● ● ●

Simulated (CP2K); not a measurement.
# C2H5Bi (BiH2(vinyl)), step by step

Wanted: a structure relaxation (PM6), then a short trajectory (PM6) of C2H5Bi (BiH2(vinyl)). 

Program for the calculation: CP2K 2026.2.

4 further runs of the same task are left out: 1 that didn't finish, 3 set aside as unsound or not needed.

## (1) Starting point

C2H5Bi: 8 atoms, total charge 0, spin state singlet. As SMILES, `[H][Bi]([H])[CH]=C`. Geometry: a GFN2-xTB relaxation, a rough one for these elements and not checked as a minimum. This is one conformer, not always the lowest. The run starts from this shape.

● ● ●

From the first line to the last, copy every record exactly.

Simulated (CP2K); not a measurement.
# C2H5Bi (BiH2(vinyl)), step by step

Wanted: a structure relaxation (PM6), then a short trajectory (PM6) of C2H5Bi (BiH2(vinyl)). 

Program for the calculation: CP2K 2026.2.

4 further runs of the same task are left out: 1 that didn't finish, 3 set aside as unsound or not needed.

## (1) Starting point

C2H5Bi: 8 atoms, total charge 0, spin state singlet. As SMILES, `[H][Bi]([H])[CH]=C`. Geometry: a GFN2-xTB relaxation, a rough one for these elements and not checked as a minimum. This is one conformer, not always the lowest. The run starts from this shape.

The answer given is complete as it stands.